Only one stretch of the listing below is wanted: every line from the first to the line containing "spin polarisation |", set down exactly.

═════ Given entries

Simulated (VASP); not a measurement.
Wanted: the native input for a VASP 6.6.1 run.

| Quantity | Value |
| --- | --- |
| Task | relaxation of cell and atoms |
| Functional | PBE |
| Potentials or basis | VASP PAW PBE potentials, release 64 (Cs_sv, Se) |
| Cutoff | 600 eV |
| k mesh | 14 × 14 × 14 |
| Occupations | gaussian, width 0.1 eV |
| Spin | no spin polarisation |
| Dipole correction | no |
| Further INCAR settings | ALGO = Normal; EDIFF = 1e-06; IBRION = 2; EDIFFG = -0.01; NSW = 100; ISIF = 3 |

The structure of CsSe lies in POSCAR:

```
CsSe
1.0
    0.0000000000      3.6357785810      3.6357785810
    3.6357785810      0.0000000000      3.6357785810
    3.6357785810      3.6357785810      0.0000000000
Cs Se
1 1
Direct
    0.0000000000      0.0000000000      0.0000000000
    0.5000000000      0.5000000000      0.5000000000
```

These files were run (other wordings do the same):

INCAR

══════════

- Response area -
Simulated (VASP); not a measurement.
Wanted: the native input for a VASP 6.6.1 run.

| Quantity | Value |
| --- | --- |
| Task | relaxation of cell and atoms |
| Functional | PBE |
| Potentials or basis | VASP PAW PBE potentials, release 64 (Cs_sv, Se) |
| Cutoff | 600 eV |
| k mesh | 14 × 14 × 14 |
| Occupations | gaussian, width 0.1 eV |
| Spin | no spin polarisation |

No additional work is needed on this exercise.